Raw data section start

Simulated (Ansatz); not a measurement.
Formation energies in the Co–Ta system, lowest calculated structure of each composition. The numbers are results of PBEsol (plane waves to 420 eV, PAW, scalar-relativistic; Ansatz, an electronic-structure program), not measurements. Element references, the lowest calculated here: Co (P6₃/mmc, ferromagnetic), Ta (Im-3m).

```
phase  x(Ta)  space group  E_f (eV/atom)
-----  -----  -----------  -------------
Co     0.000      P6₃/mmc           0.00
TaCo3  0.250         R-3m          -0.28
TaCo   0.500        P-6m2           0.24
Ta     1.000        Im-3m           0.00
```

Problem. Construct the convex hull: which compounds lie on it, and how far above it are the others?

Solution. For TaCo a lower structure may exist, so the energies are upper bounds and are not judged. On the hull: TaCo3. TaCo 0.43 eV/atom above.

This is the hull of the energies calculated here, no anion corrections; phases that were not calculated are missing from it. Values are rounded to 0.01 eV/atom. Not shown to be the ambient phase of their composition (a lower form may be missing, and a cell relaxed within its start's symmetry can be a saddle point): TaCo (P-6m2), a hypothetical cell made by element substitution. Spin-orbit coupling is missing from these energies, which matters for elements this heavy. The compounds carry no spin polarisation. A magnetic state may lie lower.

Raw data section end

**Activity**
Precisely reproduce the lines of the entries, beginning at the first and ending at the one containing "Solution. For TaCo". Add nothing.

**Task answer**
Simulated (Ansatz); not a measurement.
Formation energies in the Co–Ta system, lowest calculated structure of each composition. The numbers are results of PBEsol (plane waves to 420 eV, PAW, scalar-relativistic; Ansatz, an electronic-structure program), not measurements. Element references, the lowest calculated here: Co (P6₃/mmc, ferromagnetic), Ta (Im-3m).

```
phase  x(Ta)  space group  E_f (eV/atom)
-----  -----  -----------  -------------
Co     0.000      P6₃/mmc           0.00
TaCo3  0.250         R-3m          -0.28
TaCo   0.500        P-6m2           0.24
Ta     1.000        Im-3m           0.00
```

Problem. Construct the convex hull: which compounds lie on it, and how far above it are the others?

Solution. For TaCo a lower structure may exist, so the energies are upper bounds and are not judged. On the hull: TaCo3. TaCo 0.43 eV/atom above.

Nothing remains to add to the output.